Requirement »
Please write each entry out again exactly as shown.

===== Data extracts

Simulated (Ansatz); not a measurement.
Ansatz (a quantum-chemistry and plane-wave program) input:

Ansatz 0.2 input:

==========

Response area »
Simulated (Ansatz); not a measurement.
Ansatz (a quantum-chemistry and plane-wave program) input:

Ansatz 0.2 input:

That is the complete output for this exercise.